[DATASET EXTRACT]
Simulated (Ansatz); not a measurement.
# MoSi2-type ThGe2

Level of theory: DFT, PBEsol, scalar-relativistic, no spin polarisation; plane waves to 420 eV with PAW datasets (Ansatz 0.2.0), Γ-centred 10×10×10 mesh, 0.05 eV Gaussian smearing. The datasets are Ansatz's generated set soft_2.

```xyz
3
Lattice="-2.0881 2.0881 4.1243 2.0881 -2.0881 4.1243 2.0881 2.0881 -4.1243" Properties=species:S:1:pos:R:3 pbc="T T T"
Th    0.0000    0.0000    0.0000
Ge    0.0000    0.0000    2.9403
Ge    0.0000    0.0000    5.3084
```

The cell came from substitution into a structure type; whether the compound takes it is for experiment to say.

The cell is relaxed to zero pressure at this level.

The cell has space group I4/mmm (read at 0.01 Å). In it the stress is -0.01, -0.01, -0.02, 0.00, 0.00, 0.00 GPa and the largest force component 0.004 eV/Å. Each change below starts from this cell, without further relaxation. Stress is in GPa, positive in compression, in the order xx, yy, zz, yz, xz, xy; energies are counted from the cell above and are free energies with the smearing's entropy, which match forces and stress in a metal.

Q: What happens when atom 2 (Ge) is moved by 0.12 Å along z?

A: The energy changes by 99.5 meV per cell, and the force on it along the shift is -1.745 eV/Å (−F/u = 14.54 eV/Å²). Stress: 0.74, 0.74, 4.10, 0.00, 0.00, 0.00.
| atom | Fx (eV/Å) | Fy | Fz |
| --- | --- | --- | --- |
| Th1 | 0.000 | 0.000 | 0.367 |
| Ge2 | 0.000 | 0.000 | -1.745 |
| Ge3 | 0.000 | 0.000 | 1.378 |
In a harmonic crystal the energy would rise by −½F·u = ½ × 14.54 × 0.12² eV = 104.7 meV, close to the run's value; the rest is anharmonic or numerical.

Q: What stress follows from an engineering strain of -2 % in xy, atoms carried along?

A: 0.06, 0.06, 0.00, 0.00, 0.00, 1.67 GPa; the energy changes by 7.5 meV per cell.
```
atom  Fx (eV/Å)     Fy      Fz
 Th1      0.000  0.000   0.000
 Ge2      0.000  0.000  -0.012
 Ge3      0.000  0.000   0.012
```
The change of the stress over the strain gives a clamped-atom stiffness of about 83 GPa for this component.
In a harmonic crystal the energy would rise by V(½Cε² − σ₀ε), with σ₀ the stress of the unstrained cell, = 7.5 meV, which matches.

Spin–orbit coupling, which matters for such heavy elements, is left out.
[/DATASET EXTRACT]

■ ASSIGNMENT:
Write out exactly, please, the lines beginning at the start of the material and ending with the line that holds "The cell came", both included.

■ YOUR RESPONSE:
Simulated (Ansatz); not a measurement.
# MoSi2-type ThGe2

Level of theory: DFT, PBEsol, scalar-relativistic, no spin polarisation; plane waves to 420 eV with PAW datasets (Ansatz 0.2.0), Γ-centred 10×10×10 mesh, 0.05 eV Gaussian smearing. The datasets are Ansatz's generated set soft_2.

```xyz
3
Lattice="-2.0881 2.0881 4.1243 2.0881 -2.0881 4.1243 2.0881 2.0881 -4.1243" Properties=species:S:1:pos:R:3 pbc="T T T"
Th    0.0000    0.0000    0.0000
Ge    0.0000    0.0000    2.9403
Ge    0.0000    0.0000    5.3084
```

The cell came from substitution into a structure type; whether the compound takes it is for experiment to say.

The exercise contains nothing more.